## Activity
Reproduce each line from the first in the data through the line that contains "The change: tensor" exactly; give nothing else.

## Supplied material
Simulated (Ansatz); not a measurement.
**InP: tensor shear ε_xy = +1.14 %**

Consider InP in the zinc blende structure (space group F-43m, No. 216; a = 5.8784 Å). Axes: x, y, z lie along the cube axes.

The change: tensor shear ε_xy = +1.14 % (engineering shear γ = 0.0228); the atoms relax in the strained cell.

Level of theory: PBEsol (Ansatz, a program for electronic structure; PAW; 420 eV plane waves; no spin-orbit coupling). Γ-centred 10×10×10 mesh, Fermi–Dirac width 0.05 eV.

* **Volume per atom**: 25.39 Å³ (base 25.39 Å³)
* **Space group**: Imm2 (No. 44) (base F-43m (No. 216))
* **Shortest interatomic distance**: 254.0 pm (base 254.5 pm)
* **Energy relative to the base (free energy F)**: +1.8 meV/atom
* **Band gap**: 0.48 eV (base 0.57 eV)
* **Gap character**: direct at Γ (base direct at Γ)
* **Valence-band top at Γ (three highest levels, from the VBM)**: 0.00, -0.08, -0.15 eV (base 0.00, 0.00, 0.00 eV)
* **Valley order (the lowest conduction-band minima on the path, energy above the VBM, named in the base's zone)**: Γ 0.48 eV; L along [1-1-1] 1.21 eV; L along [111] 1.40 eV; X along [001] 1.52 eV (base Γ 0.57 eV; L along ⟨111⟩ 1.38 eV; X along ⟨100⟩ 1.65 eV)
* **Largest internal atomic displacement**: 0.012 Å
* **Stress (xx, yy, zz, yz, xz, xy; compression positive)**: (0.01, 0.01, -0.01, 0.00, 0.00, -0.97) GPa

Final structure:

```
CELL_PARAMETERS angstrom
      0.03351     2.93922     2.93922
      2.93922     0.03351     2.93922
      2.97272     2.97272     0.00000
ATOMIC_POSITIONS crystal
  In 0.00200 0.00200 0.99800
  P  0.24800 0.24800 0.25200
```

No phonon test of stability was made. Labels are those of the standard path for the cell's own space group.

## Task solution
Simulated (Ansatz); not a measurement.
**InP: tensor shear ε_xy = +1.14 %**

Consider InP in the zinc blende structure (space group F-43m, No. 216; a = 5.8784 Å). Axes: x, y, z lie along the cube axes.

The change: tensor shear ε_xy = +1.14 % (engineering shear γ = 0.0228); the atoms relax in the strained cell.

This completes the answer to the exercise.